> [REQUIREMENT]:
Each entry below is to be copied verbatim, with no line missing.

[DATA EXCERPTS Boundary: Start]

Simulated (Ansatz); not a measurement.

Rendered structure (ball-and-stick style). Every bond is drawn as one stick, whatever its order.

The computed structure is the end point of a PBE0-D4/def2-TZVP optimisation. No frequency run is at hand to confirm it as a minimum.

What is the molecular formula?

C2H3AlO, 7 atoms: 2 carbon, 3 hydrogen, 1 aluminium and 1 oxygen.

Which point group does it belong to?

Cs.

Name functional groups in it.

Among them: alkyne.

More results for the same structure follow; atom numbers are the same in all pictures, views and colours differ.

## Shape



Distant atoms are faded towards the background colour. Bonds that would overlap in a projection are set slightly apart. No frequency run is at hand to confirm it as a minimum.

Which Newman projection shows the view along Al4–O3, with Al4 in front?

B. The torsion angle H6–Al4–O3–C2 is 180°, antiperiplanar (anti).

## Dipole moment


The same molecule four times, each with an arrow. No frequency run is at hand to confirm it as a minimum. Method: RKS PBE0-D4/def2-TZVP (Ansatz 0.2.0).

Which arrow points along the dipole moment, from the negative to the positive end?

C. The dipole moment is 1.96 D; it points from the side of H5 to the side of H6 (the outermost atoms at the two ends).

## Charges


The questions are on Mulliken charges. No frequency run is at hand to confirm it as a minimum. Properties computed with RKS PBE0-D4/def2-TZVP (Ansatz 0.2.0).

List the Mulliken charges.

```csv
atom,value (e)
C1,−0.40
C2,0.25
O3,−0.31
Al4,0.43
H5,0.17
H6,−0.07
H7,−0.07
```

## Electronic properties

[DATA EXCERPTS Boundary: End]

> [ANSWER BOX]:
Simulated (Ansatz); not a measurement.

Rendered structure (ball-and-stick style). Every bond is drawn as one stick, whatever its order.

The computed structure is the end point of a PBE0-D4/def2-TZVP optimisation. No frequency run is at hand to confirm it as a minimum.

What is the molecular formula?

C2H3AlO, 7 atoms: 2 carbon, 3 hydrogen, 1 aluminium and 1 oxygen.

Which point group does it belong to?

Cs.

Name functional groups in it.

Among them: alkyne.

More results for the same structure follow; atom numbers are the same in all pictures, views and colours differ.

## Shape



Distant atoms are faded towards the background colour. Bonds that would overlap in a projection are set slightly apart. No frequency run is at hand to confirm it as a minimum.

Which Newman projection shows the view along Al4–O3, with Al4 in front?

B. The torsion angle H6–Al4–O3–C2 is 180°, antiperiplanar (anti).

## Dipole moment


The same molecule four times, each with an arrow. No frequency run is at hand to confirm it as a minimum. Method: RKS PBE0-D4/def2-TZVP (Ansatz 0.2.0).

Which arrow points along the dipole moment, from the negative to the positive end?

C. The dipole moment is 1.96 D; it points from the side of H5 to the side of H6 (the outermost atoms at the two ends).

## Charges


The questions are on Mulliken charges. No frequency run is at hand to confirm it as a minimum. Properties computed with RKS PBE0-D4/def2-TZVP (Ansatz 0.2.0).

List the Mulliken charges.

```csv
atom,value (e)
C1,−0.40
C2,0.25
O3,−0.31
Al4,0.43
H5,0.17
H6,−0.07
H7,−0.07
```

## Electronic properties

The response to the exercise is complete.